============

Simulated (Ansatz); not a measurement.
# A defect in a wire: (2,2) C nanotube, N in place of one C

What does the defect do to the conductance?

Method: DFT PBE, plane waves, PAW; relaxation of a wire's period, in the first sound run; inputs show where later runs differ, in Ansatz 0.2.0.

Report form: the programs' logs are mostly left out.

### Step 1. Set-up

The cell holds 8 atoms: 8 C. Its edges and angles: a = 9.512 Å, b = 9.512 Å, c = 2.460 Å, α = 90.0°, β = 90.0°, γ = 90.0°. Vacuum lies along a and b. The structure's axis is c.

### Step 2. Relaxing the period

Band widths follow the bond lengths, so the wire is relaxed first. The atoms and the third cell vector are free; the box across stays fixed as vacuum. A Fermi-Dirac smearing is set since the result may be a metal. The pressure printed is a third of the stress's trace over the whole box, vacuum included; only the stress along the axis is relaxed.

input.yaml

============

> [Task item]: The lines needed run from the first line of the data through the line containing "Band widths follow"; give them again exactly and nothing else.

> [Expected answer]:
Simulated (Ansatz); not a measurement.
# A defect in a wire: (2,2) C nanotube, N in place of one C

What does the defect do to the conductance?

Method: DFT PBE, plane waves, PAW; relaxation of a wire's period, in the first sound run; inputs show where later runs differ, in Ansatz 0.2.0.

Report form: the programs' logs are mostly left out.

### Step 1. Set-up

The cell holds 8 atoms: 8 C. Its edges and angles: a = 9.512 Å, b = 9.512 Å, c = 2.460 Å, α = 90.0°, β = 90.0°, γ = 90.0°. Vacuum lies along a and b. The structure's axis is c.

### Step 2. Relaxing the period

Band widths follow the bond lengths, so the wire is relaxed first. The atoms and the third cell vector are free; the box across stays fixed as vacuum. A Fermi-Dirac smearing is set since the result may be a metal. The pressure printed is a third of the stress's trace over the whole box, vacuum included; only the stress along the axis is relaxed.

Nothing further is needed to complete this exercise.